○ ○ ○ ○

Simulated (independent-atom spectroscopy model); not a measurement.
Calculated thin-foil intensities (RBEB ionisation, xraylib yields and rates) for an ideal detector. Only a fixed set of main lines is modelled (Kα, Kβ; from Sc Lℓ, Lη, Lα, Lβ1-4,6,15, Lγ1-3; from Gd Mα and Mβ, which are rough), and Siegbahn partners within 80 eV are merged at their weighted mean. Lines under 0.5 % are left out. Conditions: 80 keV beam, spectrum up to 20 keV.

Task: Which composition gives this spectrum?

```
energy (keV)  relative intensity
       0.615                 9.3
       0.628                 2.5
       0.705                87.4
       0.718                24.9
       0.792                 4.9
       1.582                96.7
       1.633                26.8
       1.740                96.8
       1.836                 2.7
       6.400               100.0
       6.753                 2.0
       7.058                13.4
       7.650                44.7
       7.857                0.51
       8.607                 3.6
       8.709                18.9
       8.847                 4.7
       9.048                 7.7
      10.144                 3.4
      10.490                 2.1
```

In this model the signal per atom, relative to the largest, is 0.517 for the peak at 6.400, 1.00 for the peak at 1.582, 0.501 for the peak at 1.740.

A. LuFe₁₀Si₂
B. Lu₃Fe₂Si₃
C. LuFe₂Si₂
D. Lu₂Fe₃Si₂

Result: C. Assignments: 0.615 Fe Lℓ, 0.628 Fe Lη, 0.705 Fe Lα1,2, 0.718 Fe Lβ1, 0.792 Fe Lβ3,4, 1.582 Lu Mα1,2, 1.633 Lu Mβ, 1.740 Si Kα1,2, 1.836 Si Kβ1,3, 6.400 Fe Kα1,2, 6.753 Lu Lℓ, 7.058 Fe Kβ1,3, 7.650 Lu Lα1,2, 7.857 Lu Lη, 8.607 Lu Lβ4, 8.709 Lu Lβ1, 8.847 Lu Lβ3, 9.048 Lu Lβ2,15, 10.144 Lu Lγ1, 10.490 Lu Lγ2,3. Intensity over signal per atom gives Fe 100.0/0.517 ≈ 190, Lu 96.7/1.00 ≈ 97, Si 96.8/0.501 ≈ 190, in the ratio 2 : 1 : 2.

○ ○ ○ ○

▶ Work task
Up to and including the line with "Calculated thin-foil intensities", reproduce the material above exactly as it appears, starting from its first line.

▶ Reply
Simulated (independent-atom spectroscopy model); not a measurement.
Calculated thin-foil intensities (RBEB ionisation, xraylib yields and rates) for an ideal detector. Only a fixed set of main lines is modelled (Kα, Kβ; from Sc Lℓ, Lη, Lα, Lβ1-4,6,15, Lγ1-3; from Gd Mα and Mβ, which are rough), and Siegbahn partners within 80 eV are merged at their weighted mean. Lines under 0.5 % are left out. Conditions: 80 keV beam, spectrum up to 20 keV.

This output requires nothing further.